→ BRIEF: Could you print all of the data below again, exactly?

= = = = = = =

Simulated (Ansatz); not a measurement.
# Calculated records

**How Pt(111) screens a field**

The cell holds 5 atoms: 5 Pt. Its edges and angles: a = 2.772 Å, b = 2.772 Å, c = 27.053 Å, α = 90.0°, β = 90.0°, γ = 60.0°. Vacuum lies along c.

= = = = = = =

→ PROBLEM SOLUTION:
Simulated (Ansatz); not a measurement.
# Calculated records

**How Pt(111) screens a field**

The cell holds 5 atoms: 5 Pt. Its edges and angles: a = 2.772 Å, b = 2.772 Å, c = 27.053 Å, α = 90.0°, β = 90.0°, γ = 60.0°. Vacuum lies along c.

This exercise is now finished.